§ WORK ITEM
Restate word for word the lines of the records below, starting at the line that contains "## Nb2O5: computed property card" and ending at the line that contains "Space group C2/m", with both of those lines included and nothing else.

******

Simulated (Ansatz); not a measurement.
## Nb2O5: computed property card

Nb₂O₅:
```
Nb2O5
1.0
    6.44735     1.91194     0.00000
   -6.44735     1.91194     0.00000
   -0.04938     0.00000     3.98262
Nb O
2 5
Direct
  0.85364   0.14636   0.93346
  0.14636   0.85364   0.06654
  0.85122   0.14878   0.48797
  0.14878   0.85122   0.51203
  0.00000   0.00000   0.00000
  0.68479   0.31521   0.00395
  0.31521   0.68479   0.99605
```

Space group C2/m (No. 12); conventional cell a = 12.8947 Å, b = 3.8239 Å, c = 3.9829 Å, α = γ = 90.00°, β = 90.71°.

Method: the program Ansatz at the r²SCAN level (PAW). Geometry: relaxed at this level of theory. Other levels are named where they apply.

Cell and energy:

******

§ ANSWER AREA
## Nb2O5: computed property card

Nb₂O₅:
```
Nb2O5
1.0
    6.44735     1.91194     0.00000
   -6.44735     1.91194     0.00000
   -0.04938     0.00000     3.98262
Nb O
2 5
Direct
  0.85364   0.14636   0.93346
  0.14636   0.85364   0.06654
  0.85122   0.14878   0.48797
  0.14878   0.85122   0.51203
  0.00000   0.00000   0.00000
  0.68479   0.31521   0.00395
  0.31521   0.68479   0.99605
```

Space group C2/m (No. 12); conventional cell a = 12.8947 Å, b = 3.8239 Å, c = 3.9829 Å, α = γ = 90.00°, β = 90.71°.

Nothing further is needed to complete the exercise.